■ **RECORDED DATA**:
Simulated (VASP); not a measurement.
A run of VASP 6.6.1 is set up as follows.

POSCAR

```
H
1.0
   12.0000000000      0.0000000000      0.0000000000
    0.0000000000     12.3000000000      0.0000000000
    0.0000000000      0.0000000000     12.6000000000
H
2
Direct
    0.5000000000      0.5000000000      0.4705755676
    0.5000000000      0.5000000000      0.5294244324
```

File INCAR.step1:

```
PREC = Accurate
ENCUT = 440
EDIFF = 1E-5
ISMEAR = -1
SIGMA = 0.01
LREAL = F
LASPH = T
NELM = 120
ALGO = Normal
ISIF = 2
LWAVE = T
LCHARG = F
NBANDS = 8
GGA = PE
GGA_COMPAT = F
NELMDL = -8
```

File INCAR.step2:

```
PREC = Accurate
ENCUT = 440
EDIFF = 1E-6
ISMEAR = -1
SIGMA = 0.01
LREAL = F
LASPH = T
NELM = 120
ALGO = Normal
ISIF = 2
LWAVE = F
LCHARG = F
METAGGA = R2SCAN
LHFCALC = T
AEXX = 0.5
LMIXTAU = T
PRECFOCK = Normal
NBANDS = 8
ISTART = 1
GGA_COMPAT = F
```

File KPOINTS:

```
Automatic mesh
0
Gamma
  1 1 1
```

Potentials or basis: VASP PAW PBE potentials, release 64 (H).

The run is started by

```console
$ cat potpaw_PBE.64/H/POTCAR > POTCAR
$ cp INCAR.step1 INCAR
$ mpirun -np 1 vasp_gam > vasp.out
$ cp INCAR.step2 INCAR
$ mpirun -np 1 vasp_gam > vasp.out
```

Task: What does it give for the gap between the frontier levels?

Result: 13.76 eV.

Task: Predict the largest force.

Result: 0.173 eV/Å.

■ **ASSIGNMENT**: Of the entries above, transcribe exactly those lines that fall between the line containing "Task: What does" and the line containing "Task: Predict the largest force.", together with those two lines.

■ **YOUR RESPONSE**:
Task: What does it give for the gap between the frontier levels?

Result: 13.76 eV.

Task: Predict the largest force.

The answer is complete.